[ASSIGNMENT] Line by line, output the entries below exactly as they appear.

[RECORD EXTRACTS]
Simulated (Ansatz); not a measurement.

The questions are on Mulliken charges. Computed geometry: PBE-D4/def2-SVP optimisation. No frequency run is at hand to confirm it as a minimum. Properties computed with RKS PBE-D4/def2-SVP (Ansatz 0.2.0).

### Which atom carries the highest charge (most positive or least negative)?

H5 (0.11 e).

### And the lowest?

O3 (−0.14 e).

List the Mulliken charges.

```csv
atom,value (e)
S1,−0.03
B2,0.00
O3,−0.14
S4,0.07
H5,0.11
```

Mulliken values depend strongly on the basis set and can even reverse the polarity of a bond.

[SOLUTION]
Simulated (Ansatz); not a measurement.

The questions are on Mulliken charges. Computed geometry: PBE-D4/def2-SVP optimisation. No frequency run is at hand to confirm it as a minimum. Properties computed with RKS PBE-D4/def2-SVP (Ansatz 0.2.0).

### Which atom carries the highest charge (most positive or least negative)?

H5 (0.11 e).

### And the lowest?

O3 (−0.14 e).

List the Mulliken charges.

```csv
atom,value (e)
S1,−0.03
B2,0.00
O3,−0.14
S4,0.07
H5,0.11
```

Mulliken values depend strongly on the basis set and can even reverse the polarity of a bond.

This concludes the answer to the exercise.